Please repeat only the stretch of records running from the first line through the line that contains "All runs are".

◆ **DATASET ENTRIES**
+---+

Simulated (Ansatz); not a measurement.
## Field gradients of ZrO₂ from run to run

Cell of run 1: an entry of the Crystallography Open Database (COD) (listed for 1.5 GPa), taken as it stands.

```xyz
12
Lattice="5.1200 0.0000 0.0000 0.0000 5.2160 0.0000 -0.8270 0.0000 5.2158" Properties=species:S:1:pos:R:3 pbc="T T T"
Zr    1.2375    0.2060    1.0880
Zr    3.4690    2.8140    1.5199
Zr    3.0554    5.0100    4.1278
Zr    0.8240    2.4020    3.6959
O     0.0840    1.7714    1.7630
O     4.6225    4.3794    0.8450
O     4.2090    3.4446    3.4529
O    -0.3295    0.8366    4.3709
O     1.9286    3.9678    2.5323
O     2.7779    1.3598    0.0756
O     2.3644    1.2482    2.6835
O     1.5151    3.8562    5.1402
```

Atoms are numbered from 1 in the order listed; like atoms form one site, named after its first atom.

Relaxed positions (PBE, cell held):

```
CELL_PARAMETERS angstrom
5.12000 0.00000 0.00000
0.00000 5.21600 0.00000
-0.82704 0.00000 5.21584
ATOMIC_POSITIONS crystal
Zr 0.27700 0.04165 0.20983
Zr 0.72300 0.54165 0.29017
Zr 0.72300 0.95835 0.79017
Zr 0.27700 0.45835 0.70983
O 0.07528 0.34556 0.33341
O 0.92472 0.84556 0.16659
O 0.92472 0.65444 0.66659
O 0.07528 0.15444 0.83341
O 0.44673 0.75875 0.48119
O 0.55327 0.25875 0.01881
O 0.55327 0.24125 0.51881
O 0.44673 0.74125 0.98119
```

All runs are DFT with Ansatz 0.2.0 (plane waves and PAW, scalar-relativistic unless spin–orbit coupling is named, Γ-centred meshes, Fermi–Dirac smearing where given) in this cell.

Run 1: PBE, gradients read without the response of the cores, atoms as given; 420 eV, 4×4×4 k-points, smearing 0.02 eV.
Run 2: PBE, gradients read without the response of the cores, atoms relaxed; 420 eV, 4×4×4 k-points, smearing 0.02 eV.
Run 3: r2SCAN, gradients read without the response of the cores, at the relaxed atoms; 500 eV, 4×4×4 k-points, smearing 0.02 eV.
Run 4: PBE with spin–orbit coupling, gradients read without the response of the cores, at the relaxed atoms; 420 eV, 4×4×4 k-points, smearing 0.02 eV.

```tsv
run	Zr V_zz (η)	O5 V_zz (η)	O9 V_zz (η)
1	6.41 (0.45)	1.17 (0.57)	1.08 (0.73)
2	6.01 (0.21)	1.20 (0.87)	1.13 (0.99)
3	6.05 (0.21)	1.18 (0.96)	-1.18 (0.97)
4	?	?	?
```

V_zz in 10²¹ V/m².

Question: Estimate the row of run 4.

+---+

◆ **ANSWER SECTION**
Simulated (Ansatz); not a measurement.
## Field gradients of ZrO₂ from run to run

Cell of run 1: an entry of the Crystallography Open Database (COD) (listed for 1.5 GPa), taken as it stands.

```xyz
12
Lattice="5.1200 0.0000 0.0000 0.0000 5.2160 0.0000 -0.8270 0.0000 5.2158" Properties=species:S:1:pos:R:3 pbc="T T T"
Zr    1.2375    0.2060    1.0880
Zr    3.4690    2.8140    1.5199
Zr    3.0554    5.0100    4.1278
Zr    0.8240    2.4020    3.6959
O     0.0840    1.7714    1.7630
O     4.6225    4.3794    0.8450
O     4.2090    3.4446    3.4529
O    -0.3295    0.8366    4.3709
O     1.9286    3.9678    2.5323
O     2.7779    1.3598    0.0756
O     2.3644    1.2482    2.6835
O     1.5151    3.8562    5.1402
```

Atoms are numbered from 1 in the order listed; like atoms form one site, named after its first atom.

Relaxed positions (PBE, cell held):

```
CELL_PARAMETERS angstrom
5.12000 0.00000 0.00000
0.00000 5.21600 0.00000
-0.82704 0.00000 5.21584
ATOMIC_POSITIONS crystal
Zr 0.27700 0.04165 0.20983
Zr 0.72300 0.54165 0.29017
Zr 0.72300 0.95835 0.79017
Zr 0.27700 0.45835 0.70983
O 0.07528 0.34556 0.33341
O 0.92472 0.84556 0.16659
O 0.92472 0.65444 0.66659
O 0.07528 0.15444 0.83341
O 0.44673 0.75875 0.48119
O 0.55327 0.25875 0.01881
O 0.55327 0.24125 0.51881
O 0.44673 0.74125 0.98119
```

All runs are DFT with Ansatz 0.2.0 (plane waves and PAW, scalar-relativistic unless spin–orbit coupling is named, Γ-centred meshes, Fermi–Dirac smearing where given) in this cell.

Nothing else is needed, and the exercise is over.